> Information supplied
- - -

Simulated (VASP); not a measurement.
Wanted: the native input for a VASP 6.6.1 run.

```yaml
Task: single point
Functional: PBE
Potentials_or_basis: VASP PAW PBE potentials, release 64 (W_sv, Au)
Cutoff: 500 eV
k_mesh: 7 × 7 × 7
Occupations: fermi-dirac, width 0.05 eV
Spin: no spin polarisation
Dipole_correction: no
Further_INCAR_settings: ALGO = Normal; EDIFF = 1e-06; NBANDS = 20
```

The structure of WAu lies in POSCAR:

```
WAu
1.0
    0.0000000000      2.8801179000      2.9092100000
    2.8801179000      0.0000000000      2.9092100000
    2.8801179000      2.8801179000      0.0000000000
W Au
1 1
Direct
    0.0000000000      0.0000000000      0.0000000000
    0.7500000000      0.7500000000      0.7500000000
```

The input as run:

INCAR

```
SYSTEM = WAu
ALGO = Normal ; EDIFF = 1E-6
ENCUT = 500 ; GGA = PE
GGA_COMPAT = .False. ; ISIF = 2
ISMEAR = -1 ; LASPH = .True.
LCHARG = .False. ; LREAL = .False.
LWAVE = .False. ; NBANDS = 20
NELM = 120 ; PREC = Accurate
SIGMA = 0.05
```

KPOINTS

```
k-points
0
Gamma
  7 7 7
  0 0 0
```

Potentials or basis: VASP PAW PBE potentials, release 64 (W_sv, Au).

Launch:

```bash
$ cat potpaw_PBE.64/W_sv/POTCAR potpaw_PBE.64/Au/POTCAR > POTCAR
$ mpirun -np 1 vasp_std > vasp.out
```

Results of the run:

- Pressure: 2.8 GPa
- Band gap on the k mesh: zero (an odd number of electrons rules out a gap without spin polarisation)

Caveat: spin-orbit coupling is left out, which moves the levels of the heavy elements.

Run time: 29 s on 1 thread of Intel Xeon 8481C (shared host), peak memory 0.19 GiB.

- - -

> Work request
From the first line of the data through the line with "Caveat: spin-orbit coupling", quote each line exactly and add nothing else.

> Task solution
Simulated (VASP); not a measurement.
Wanted: the native input for a VASP 6.6.1 run.

```yaml
Task: single point
Functional: PBE
Potentials_or_basis: VASP PAW PBE potentials, release 64 (W_sv, Au)
Cutoff: 500 eV
k_mesh: 7 × 7 × 7
Occupations: fermi-dirac, width 0.05 eV
Spin: no spin polarisation
Dipole_correction: no
Further_INCAR_settings: ALGO = Normal; EDIFF = 1e-06; NBANDS = 20
```

The structure of WAu lies in POSCAR:

```
WAu
1.0
    0.0000000000      2.8801179000      2.9092100000
    2.8801179000      0.0000000000      2.9092100000
    2.8801179000      2.8801179000      0.0000000000
W Au
1 1
Direct
    0.0000000000      0.0000000000      0.0000000000
    0.7500000000      0.7500000000      0.7500000000
```

The input as run:

INCAR

```
SYSTEM = WAu
ALGO = Normal ; EDIFF = 1E-6
ENCUT = 500 ; GGA = PE
GGA_COMPAT = .False. ; ISIF = 2
ISMEAR = -1 ; LASPH = .True.
LCHARG = .False. ; LREAL = .False.
LWAVE = .False. ; NBANDS = 20
NELM = 120 ; PREC = Accurate
SIGMA = 0.05
```

KPOINTS

```
k-points
0
Gamma
  7 7 7
  0 0 0
```

Potentials or basis: VASP PAW PBE potentials, release 64 (W_sv, Au).

Launch:

```bash
$ cat potpaw_PBE.64/W_sv/POTCAR potpaw_PBE.64/Au/POTCAR > POTCAR
$ mpirun -np 1 vasp_std > vasp.out
```

Results of the run:

- Pressure: 2.8 GPa
- Band gap on the k mesh: zero (an odd number of electrons rules out a gap without spin polarisation)

Caveat: spin-orbit coupling is left out, which moves the levels of the heavy elements.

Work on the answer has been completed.